A verbatim reproduction of the lines below, from the line containing "# H_F (+1) in a 64-atom cell of YF3 (Pnma)" through the line containing "Program: Ansatz 0.2.0.", both ends included, is the whole required output.

--*--
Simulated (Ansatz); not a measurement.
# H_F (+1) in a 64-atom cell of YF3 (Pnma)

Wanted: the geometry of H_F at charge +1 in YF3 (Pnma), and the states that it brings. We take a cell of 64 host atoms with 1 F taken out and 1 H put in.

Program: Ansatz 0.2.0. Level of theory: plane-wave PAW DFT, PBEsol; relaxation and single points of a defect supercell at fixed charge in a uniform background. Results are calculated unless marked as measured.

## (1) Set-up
--*--

◆ **Exercise output**
# H_F (+1) in a 64-atom cell of YF3 (Pnma)

Wanted: the geometry of H_F at charge +1 in YF3 (Pnma), and the states that it brings. We take a cell of 64 host atoms with 1 F taken out and 1 H put in.

Program: Ansatz 0.2.0. Level of theory: plane-wave PAW DFT, PBEsol; relaxation and single points of a defect supercell at fixed charge in a uniform background. Results are calculated unless marked as measured.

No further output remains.